> _Record set_:
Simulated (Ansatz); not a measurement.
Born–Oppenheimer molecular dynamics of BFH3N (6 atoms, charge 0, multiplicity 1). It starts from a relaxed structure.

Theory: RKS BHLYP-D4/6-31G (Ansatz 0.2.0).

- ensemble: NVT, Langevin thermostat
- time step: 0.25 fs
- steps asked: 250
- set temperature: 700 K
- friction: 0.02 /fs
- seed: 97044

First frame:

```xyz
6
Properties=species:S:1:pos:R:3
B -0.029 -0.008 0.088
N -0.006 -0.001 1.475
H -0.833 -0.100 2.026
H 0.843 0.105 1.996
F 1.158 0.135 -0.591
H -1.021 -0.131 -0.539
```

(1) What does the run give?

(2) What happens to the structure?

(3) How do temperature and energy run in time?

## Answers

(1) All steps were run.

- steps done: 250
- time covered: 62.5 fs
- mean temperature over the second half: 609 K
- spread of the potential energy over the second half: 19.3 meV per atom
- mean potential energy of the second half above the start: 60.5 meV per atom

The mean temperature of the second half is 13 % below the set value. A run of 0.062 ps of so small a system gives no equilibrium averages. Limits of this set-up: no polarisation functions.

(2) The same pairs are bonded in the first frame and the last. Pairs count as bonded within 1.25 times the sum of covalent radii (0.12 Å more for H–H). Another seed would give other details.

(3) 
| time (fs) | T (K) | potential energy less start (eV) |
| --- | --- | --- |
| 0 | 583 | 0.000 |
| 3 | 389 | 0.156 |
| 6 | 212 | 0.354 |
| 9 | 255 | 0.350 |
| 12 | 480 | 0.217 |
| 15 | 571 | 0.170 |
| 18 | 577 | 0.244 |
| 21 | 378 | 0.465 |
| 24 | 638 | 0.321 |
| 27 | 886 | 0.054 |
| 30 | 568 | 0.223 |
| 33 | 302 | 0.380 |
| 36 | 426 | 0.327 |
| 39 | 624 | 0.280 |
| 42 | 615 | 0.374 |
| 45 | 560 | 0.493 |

> _Task item_:
As listed above, the lines from the line with "480 | 0.217 |" to the line with "615 | 0.374 |" are to be echoed exactly, with both ends included and nothing added.

> _Answer space_:
| 12 | 480 | 0.217 |
| 15 | 571 | 0.170 |
| 18 | 577 | 0.244 |
| 21 | 378 | 0.465 |
| 24 | 638 | 0.321 |
| 27 | 886 | 0.054 |
| 30 | 568 | 0.223 |
| 33 | 302 | 0.380 |
| 36 | 426 | 0.327 |
| 39 | 624 | 0.280 |
| 42 | 615 | 0.374 |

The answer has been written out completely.